▸ SUPPLIED INFORMATION:
--- START ---

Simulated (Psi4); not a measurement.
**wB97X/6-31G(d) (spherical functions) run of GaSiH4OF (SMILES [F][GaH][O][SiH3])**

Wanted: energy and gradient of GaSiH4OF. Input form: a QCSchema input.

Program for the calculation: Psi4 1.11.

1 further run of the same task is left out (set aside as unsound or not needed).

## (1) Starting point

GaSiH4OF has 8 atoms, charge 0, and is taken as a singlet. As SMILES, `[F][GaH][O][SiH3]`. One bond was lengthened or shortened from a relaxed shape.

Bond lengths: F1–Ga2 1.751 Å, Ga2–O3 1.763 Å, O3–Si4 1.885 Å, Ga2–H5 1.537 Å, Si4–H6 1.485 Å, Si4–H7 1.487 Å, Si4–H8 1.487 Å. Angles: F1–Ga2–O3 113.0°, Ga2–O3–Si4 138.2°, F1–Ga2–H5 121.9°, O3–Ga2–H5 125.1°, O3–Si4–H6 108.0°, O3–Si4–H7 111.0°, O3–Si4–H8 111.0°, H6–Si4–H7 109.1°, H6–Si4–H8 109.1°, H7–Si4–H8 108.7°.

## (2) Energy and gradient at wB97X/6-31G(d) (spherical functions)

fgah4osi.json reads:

--- END ---

▸ REQUIRED ACTION:
Each record must be transcribed word for word.

▸ ANSWER AREA:
Simulated (Psi4); not a measurement.
**wB97X/6-31G(d) (spherical functions) run of GaSiH4OF (SMILES [F][GaH][O][SiH3])**

Wanted: energy and gradient of GaSiH4OF. Input form: a QCSchema input.

Program for the calculation: Psi4 1.11.

1 further run of the same task is left out (set aside as unsound or not needed).

## (1) Starting point

GaSiH4OF has 8 atoms, charge 0, and is taken as a singlet. As SMILES, `[F][GaH][O][SiH3]`. One bond was lengthened or shortened from a relaxed shape.

Bond lengths: F1–Ga2 1.751 Å, Ga2–O3 1.763 Å, O3–Si4 1.885 Å, Ga2–H5 1.537 Å, Si4–H6 1.485 Å, Si4–H7 1.487 Å, Si4–H8 1.487 Å. Angles: F1–Ga2–O3 113.0°, Ga2–O3–Si4 138.2°, F1–Ga2–H5 121.9°, O3–Ga2–H5 125.1°, O3–Si4–H6 108.0°, O3–Si4–H7 111.0°, O3–Si4–H8 111.0°, H6–Si4–H7 109.1°, H6–Si4–H8 109.1°, H7–Si4–H8 108.7°.

## (2) Energy and gradient at wB97X/6-31G(d) (spherical functions)

fgah4osi.json reads:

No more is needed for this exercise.